Information shown>
- - - - - - -

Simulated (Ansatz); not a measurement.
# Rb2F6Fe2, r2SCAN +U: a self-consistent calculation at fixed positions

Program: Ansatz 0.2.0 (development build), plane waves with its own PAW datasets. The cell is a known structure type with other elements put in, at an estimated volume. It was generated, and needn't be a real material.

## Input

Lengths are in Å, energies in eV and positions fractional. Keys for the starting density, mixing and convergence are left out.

- - - - - - -

Assigned task>
What this exercise asks for is the data above, retyped exactly.

Your solution>
Simulated (Ansatz); not a measurement.
# Rb2F6Fe2, r2SCAN +U: a self-consistent calculation at fixed positions

Program: Ansatz 0.2.0 (development build), plane waves with its own PAW datasets. The cell is a known structure type with other elements put in, at an estimated volume. It was generated, and needn't be a real material.

## Input

Lengths are in Å, energies in eV and positions fractional. Keys for the starting density, mixing and convergence are left out.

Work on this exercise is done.